> [Supplied information]:
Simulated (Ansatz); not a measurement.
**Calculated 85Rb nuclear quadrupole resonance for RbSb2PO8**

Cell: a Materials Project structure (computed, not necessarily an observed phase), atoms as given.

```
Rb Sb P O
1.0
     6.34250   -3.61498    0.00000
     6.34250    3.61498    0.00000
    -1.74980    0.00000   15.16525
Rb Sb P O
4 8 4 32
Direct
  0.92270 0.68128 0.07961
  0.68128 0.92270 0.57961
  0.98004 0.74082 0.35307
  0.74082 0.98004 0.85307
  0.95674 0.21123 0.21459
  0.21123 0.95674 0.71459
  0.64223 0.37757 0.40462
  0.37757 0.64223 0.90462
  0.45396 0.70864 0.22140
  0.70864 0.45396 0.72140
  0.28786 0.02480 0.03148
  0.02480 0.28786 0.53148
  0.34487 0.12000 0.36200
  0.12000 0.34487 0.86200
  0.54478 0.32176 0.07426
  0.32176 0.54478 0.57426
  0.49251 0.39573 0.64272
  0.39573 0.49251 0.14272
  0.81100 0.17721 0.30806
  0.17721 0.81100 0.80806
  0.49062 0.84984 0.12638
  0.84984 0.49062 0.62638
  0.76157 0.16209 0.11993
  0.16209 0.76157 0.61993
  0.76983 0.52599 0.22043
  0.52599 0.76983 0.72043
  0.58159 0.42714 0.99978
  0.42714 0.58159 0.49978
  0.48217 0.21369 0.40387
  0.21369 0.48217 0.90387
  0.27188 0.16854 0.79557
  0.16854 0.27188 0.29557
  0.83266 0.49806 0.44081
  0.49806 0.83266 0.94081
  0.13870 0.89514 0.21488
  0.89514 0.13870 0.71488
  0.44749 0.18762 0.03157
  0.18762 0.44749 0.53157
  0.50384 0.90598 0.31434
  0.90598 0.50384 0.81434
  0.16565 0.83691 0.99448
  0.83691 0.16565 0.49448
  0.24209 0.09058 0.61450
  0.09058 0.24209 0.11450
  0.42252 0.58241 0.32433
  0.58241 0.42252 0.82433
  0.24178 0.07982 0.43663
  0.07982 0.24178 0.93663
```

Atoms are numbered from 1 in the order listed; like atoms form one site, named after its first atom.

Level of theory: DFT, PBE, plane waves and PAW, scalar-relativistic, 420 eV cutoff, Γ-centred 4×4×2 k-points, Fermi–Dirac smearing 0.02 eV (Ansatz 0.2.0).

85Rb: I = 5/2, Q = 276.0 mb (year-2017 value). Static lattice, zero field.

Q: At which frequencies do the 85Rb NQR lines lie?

> [Activity]: In the records above, the line with "Atoms are numbered" marks the start and the line with "85Rb: I = 5/2, Q" marks the end; copy that stretch exactly, both lines included, and nothing else.

> [Answer area]:
Atoms are numbered from 1 in the order listed; like atoms form one site, named after its first atom.

Level of theory: DFT, PBE, plane waves and PAW, scalar-relativistic, 420 eV cutoff, Γ-centred 4×4×2 k-points, Fermi–Dirac smearing 0.02 eV (Ansatz 0.2.0).

85Rb: I = 5/2, Q = 276.0 mb (year-2017 value). Static lattice, zero field.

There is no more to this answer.